:: REQUIREMENT ::
In the records below, find the line that contains "(-1.376, 1.023, -1.646)" and the line that contains "(1) Which contacts". Set down exactly those lines and every line between them, and nothing more.

----------
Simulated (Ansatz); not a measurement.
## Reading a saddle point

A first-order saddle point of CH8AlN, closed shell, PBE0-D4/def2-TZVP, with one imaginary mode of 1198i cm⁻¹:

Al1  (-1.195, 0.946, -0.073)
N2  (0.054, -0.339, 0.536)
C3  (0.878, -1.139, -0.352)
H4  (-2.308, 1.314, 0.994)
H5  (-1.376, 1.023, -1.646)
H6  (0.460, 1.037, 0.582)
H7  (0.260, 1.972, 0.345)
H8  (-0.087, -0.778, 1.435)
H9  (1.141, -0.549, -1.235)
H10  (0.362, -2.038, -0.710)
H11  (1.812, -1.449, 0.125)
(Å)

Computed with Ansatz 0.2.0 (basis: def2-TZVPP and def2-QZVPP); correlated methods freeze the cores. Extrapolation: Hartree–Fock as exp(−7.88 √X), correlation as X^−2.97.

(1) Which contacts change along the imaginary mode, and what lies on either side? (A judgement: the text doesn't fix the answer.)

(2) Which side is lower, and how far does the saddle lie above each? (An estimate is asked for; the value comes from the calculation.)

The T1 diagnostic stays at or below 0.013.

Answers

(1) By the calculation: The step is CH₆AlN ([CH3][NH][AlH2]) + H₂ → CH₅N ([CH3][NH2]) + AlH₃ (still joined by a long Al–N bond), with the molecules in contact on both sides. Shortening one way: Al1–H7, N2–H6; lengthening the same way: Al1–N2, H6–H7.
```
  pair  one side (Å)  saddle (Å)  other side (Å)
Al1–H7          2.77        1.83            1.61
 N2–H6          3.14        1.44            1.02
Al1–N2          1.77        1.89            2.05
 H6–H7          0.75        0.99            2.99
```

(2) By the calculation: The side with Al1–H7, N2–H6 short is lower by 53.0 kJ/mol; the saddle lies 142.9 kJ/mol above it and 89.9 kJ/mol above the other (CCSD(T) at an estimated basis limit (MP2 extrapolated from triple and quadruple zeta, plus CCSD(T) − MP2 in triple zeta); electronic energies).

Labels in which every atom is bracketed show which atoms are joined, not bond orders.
----------

:: TASK ANSWER ::
H5  (-1.376, 1.023, -1.646)
H6  (0.460, 1.037, 0.582)
H7  (0.260, 1.972, 0.345)
H8  (-0.087, -0.778, 1.435)
H9  (1.141, -0.549, -1.235)
H10  (0.362, -2.038, -0.710)
H11  (1.812, -1.449, 0.125)
(Å)

Computed with Ansatz 0.2.0 (basis: def2-TZVPP and def2-QZVPP); correlated methods freeze the cores. Extrapolation: Hartree–Fock as exp(−7.88 √X), correlation as X^−2.97.

(1) Which contacts change along the imaginary mode, and what lies on either side? (A judgement: the text doesn't fix the answer.)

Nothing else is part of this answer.